##########

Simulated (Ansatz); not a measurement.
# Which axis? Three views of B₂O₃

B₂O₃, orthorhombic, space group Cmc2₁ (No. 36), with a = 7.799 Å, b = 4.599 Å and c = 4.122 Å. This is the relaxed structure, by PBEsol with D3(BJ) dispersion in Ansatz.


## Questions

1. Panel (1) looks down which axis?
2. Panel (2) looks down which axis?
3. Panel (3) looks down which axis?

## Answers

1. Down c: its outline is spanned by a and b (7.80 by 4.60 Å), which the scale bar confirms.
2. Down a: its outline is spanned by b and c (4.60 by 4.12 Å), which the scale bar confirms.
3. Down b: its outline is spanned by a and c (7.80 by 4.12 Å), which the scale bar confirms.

##########

> [ACTION ITEM]: Each entry above must be repeated word for word.

> [WRITTEN REPLY]:
Simulated (Ansatz); not a measurement.
# Which axis? Three views of B₂O₃

B₂O₃, orthorhombic, space group Cmc2₁ (No. 36), with a = 7.799 Å, b = 4.599 Å and c = 4.122 Å. This is the relaxed structure, by PBEsol with D3(BJ) dispersion in Ansatz.


## Questions

1. Panel (1) looks down which axis?
2. Panel (2) looks down which axis?
3. Panel (3) looks down which axis?

## Answers

1. Down c: its outline is spanned by a and b (7.80 by 4.60 Å), which the scale bar confirms.
2. Down a: its outline is spanned by b and c (4.60 by 4.12 Å), which the scale bar confirms.
3. Down b: its outline is spanned by a and c (7.80 by 4.12 Å), which the scale bar confirms.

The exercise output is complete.